**Task item**
With nothing added and nothing dropped, write out all of the entries below.

**Supplied information**
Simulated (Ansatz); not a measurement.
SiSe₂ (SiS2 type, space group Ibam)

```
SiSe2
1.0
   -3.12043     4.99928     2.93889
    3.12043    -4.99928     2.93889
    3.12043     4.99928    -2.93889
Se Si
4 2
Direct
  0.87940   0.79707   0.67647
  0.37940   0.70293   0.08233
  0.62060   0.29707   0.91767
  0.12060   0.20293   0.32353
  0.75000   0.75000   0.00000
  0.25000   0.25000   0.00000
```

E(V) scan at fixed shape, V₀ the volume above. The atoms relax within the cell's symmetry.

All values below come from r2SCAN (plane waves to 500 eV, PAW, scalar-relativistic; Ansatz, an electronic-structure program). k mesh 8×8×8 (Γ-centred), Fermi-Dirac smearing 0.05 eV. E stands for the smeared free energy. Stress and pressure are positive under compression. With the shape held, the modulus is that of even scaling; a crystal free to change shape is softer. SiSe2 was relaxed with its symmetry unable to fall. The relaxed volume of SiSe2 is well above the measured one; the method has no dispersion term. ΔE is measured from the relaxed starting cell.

**Response area**
Simulated (Ansatz); not a measurement.
SiSe₂ (SiS2 type, space group Ibam)

```
SiSe2
1.0
   -3.12043     4.99928     2.93889
    3.12043    -4.99928     2.93889
    3.12043     4.99928    -2.93889
Se Si
4 2
Direct
  0.87940   0.79707   0.67647
  0.37940   0.70293   0.08233
  0.62060   0.29707   0.91767
  0.12060   0.20293   0.32353
  0.75000   0.75000   0.00000
  0.25000   0.25000   0.00000
```

E(V) scan at fixed shape, V₀ the volume above. The atoms relax within the cell's symmetry.

All values below come from r2SCAN (plane waves to 500 eV, PAW, scalar-relativistic; Ansatz, an electronic-structure program). k mesh 8×8×8 (Γ-centred), Fermi-Dirac smearing 0.05 eV. E stands for the smeared free energy. Stress and pressure are positive under compression. With the shape held, the modulus is that of even scaling; a crystal free to change shape is softer. SiSe2 was relaxed with its symmetry unable to fall. The relaxed volume of SiSe2 is well above the measured one; the method has no dispersion term. ΔE is measured from the relaxed starting cell.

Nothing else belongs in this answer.